◆ RAW DATA ◆
____________________

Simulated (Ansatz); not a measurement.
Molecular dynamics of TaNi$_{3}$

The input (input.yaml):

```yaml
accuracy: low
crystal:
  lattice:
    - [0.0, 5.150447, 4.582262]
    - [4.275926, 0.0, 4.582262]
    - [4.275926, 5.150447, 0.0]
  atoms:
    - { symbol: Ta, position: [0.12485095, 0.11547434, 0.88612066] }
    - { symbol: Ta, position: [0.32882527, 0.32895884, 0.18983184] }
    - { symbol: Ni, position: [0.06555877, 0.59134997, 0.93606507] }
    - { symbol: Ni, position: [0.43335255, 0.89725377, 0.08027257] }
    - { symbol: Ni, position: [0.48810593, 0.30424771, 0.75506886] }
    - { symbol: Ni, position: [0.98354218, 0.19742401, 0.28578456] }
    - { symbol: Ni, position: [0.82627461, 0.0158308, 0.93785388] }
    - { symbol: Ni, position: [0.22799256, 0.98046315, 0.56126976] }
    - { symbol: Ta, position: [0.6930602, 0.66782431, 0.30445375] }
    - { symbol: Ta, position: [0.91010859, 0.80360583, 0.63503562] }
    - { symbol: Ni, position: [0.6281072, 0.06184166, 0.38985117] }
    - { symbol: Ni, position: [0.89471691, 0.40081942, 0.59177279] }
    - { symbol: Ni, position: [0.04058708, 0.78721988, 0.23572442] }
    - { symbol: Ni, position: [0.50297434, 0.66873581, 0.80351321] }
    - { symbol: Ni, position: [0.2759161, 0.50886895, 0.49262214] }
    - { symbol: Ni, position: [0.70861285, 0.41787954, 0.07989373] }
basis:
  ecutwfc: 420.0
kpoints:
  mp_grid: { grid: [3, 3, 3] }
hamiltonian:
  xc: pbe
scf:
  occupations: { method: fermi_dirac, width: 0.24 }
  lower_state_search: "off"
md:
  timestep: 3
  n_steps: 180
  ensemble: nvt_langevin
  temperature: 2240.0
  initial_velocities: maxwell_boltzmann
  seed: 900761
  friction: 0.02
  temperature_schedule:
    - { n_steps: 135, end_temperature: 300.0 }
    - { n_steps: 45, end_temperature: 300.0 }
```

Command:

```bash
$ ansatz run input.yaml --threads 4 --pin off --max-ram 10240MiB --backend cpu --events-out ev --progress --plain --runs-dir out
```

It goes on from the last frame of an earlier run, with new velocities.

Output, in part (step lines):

____________________

Please give back the records exactly as written, beginning at the first line and including the line that holds "It goes on from" as the last.

◆ TASK RESPONSE ◆
Simulated (Ansatz); not a measurement.
Molecular dynamics of TaNi$_{3}$

The input (input.yaml):

```yaml
accuracy: low
crystal:
  lattice:
    - [0.0, 5.150447, 4.582262]
    - [4.275926, 0.0, 4.582262]
    - [4.275926, 5.150447, 0.0]
  atoms:
    - { symbol: Ta, position: [0.12485095, 0.11547434, 0.88612066] }
    - { symbol: Ta, position: [0.32882527, 0.32895884, 0.18983184] }
    - { symbol: Ni, position: [0.06555877, 0.59134997, 0.93606507] }
    - { symbol: Ni, position: [0.43335255, 0.89725377, 0.08027257] }
    - { symbol: Ni, position: [0.48810593, 0.30424771, 0.75506886] }
    - { symbol: Ni, position: [0.98354218, 0.19742401, 0.28578456] }
    - { symbol: Ni, position: [0.82627461, 0.0158308, 0.93785388] }
    - { symbol: Ni, position: [0.22799256, 0.98046315, 0.56126976] }
    - { symbol: Ta, position: [0.6930602, 0.66782431, 0.30445375] }
    - { symbol: Ta, position: [0.91010859, 0.80360583, 0.63503562] }
    - { symbol: Ni, position: [0.6281072, 0.06184166, 0.38985117] }
    - { symbol: Ni, position: [0.89471691, 0.40081942, 0.59177279] }
    - { symbol: Ni, position: [0.04058708, 0.78721988, 0.23572442] }
    - { symbol: Ni, position: [0.50297434, 0.66873581, 0.80351321] }
    - { symbol: Ni, position: [0.2759161, 0.50886895, 0.49262214] }
    - { symbol: Ni, position: [0.70861285, 0.41787954, 0.07989373] }
basis:
  ecutwfc: 420.0
kpoints:
  mp_grid: { grid: [3, 3, 3] }
hamiltonian:
  xc: pbe
scf:
  occupations: { method: fermi_dirac, width: 0.24 }
  lower_state_search: "off"
md:
  timestep: 3
  n_steps: 180
  ensemble: nvt_langevin
  temperature: 2240.0
  initial_velocities: maxwell_boltzmann
  seed: 900761
  friction: 0.02
  temperature_schedule:
    - { n_steps: 135, end_temperature: 300.0 }
    - { n_steps: 45, end_temperature: 300.0 }
```

Command:

```bash
$ ansatz run input.yaml --threads 4 --pin off --max-ram 10240MiB --backend cpu --events-out ev --progress --plain --runs-dir out
```

It goes on from the last frame of an earlier run, with new velocities.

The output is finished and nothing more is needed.